>>

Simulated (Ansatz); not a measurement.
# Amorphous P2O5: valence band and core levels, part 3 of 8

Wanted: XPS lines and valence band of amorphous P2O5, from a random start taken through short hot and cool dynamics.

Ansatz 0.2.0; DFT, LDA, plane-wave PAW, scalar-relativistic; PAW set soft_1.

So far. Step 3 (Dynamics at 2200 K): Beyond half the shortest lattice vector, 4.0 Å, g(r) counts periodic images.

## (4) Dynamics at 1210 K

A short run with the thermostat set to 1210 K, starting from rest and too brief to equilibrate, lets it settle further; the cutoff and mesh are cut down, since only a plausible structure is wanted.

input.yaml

<<

## ASSIGNED TASK:
Reproduce the entries in full, exactly as written.

## PROBLEM SOLUTION:
Simulated (Ansatz); not a measurement.
# Amorphous P2O5: valence band and core levels, part 3 of 8

Wanted: XPS lines and valence band of amorphous P2O5, from a random start taken through short hot and cool dynamics.

Ansatz 0.2.0; DFT, LDA, plane-wave PAW, scalar-relativistic; PAW set soft_1.

So far. Step 3 (Dynamics at 2200 K): Beyond half the shortest lattice vector, 4.0 Å, g(r) counts periodic images.

## (4) Dynamics at 1210 K

A short run with the thermostat set to 1210 K, starting from rest and too brief to equilibrate, lets it settle further; the cutoff and mesh are cut down, since only a plausible structure is wanted.

input.yaml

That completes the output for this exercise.